_Action item_
Set down every record below exactly as it stands.

_Records supplied_
▼
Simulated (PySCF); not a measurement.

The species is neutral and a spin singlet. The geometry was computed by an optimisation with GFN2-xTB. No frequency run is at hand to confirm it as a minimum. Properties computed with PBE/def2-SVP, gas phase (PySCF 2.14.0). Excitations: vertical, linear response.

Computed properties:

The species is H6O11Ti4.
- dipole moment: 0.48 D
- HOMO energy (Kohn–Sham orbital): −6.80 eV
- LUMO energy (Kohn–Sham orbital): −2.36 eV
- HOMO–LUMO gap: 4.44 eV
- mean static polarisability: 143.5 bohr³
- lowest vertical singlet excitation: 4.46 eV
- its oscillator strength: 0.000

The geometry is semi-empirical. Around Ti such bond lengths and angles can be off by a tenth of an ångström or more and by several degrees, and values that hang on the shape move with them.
▲

_Answer area_
Simulated (PySCF); not a measurement.

The species is neutral and a spin singlet. The geometry was computed by an optimisation with GFN2-xTB. No frequency run is at hand to confirm it as a minimum. Properties computed with PBE/def2-SVP, gas phase (PySCF 2.14.0). Excitations: vertical, linear response.

Computed properties:

The species is H6O11Ti4.
- dipole moment: 0.48 D
- HOMO energy (Kohn–Sham orbital): −6.80 eV
- LUMO energy (Kohn–Sham orbital): −2.36 eV
- HOMO–LUMO gap: 4.44 eV
- mean static polarisability: 143.5 bohr³
- lowest vertical singlet excitation: 4.46 eV
- its oscillator strength: 0.000

The geometry is semi-empirical. Around Ti such bond lengths and angles can be off by a tenth of an ångström or more and by several degrees, and values that hang on the shape move with them.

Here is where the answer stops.